* _BRIEF_
Every record must be retyped as it stands.

####################

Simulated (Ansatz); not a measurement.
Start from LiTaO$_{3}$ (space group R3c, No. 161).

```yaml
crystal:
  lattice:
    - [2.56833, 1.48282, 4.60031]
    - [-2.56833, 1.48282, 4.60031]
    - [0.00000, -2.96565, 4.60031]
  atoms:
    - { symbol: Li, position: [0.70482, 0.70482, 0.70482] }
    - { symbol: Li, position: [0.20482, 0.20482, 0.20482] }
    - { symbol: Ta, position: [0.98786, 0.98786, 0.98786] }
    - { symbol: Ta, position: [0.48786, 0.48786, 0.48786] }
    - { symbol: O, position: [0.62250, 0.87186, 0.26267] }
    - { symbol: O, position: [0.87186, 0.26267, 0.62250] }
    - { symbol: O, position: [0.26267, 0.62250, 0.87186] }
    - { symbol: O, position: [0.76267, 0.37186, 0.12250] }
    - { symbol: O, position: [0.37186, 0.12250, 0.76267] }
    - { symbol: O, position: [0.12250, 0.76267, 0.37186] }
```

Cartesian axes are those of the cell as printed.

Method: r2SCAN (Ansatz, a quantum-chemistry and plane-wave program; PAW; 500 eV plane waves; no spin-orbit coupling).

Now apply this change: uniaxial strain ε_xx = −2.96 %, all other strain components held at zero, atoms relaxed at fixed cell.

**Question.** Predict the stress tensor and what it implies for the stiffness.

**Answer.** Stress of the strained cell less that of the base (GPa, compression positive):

####################

* _EXERCISE RESPONSE_
Simulated (Ansatz); not a measurement.
Start from LiTaO$_{3}$ (space group R3c, No. 161).

```yaml
crystal:
  lattice:
    - [2.56833, 1.48282, 4.60031]
    - [-2.56833, 1.48282, 4.60031]
    - [0.00000, -2.96565, 4.60031]
  atoms:
    - { symbol: Li, position: [0.70482, 0.70482, 0.70482] }
    - { symbol: Li, position: [0.20482, 0.20482, 0.20482] }
    - { symbol: Ta, position: [0.98786, 0.98786, 0.98786] }
    - { symbol: Ta, position: [0.48786, 0.48786, 0.48786] }
    - { symbol: O, position: [0.62250, 0.87186, 0.26267] }
    - { symbol: O, position: [0.87186, 0.26267, 0.62250] }
    - { symbol: O, position: [0.26267, 0.62250, 0.87186] }
    - { symbol: O, position: [0.76267, 0.37186, 0.12250] }
    - { symbol: O, position: [0.37186, 0.12250, 0.76267] }
    - { symbol: O, position: [0.12250, 0.76267, 0.37186] }
```

Cartesian axes are those of the cell as printed.

Method: r2SCAN (Ansatz, a quantum-chemistry and plane-wave program; PAW; 500 eV plane waves; no spin-orbit coupling).

Now apply this change: uniaxial strain ε_xx = −2.96 %, all other strain components held at zero, atoms relaxed at fixed cell.

**Question.** Predict the stress tensor and what it implies for the stiffness.

**Answer.** Stress of the strained cell less that of the base (GPa, compression positive):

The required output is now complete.